→ Exercise:
Retype every line of the data, keeping each word exactly.

- Opening Delimiter -

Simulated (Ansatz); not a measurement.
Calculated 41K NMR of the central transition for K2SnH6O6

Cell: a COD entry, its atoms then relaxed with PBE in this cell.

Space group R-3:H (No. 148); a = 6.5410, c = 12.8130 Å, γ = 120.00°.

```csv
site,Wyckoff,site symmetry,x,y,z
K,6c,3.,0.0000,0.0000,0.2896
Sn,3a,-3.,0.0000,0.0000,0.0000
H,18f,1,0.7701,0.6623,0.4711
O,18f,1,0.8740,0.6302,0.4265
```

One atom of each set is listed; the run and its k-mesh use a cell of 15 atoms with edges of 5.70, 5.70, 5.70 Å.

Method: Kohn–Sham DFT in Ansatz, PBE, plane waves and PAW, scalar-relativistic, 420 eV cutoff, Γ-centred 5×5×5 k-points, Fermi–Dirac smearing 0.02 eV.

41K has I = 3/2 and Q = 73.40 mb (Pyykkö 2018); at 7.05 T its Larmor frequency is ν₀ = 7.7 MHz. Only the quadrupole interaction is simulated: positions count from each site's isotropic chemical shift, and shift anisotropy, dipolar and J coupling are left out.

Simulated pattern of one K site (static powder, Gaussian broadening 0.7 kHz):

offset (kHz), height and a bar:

- Closing Delimiter -

→ Answer space:
Simulated (Ansatz); not a measurement.
Calculated 41K NMR of the central transition for K2SnH6O6

Cell: a COD entry, its atoms then relaxed with PBE in this cell.

Space group R-3:H (No. 148); a = 6.5410, c = 12.8130 Å, γ = 120.00°.

```csv
site,Wyckoff,site symmetry,x,y,z
K,6c,3.,0.0000,0.0000,0.2896
Sn,3a,-3.,0.0000,0.0000,0.0000
H,18f,1,0.7701,0.6623,0.4711
O,18f,1,0.8740,0.6302,0.4265
```

One atom of each set is listed; the run and its k-mesh use a cell of 15 atoms with edges of 5.70, 5.70, 5.70 Å.

Method: Kohn–Sham DFT in Ansatz, PBE, plane waves and PAW, scalar-relativistic, 420 eV cutoff, Γ-centred 5×5×5 k-points, Fermi–Dirac smearing 0.02 eV.

41K has I = 3/2 and Q = 73.40 mb (Pyykkö 2018); at 7.05 T its Larmor frequency is ν₀ = 7.7 MHz. Only the quadrupole interaction is simulated: positions count from each site's isotropic chemical shift, and shift anisotropy, dipolar and J coupling are left out.

Simulated pattern of one K site (static powder, Gaussian broadening 0.7 kHz):

offset (kHz), height and a bar:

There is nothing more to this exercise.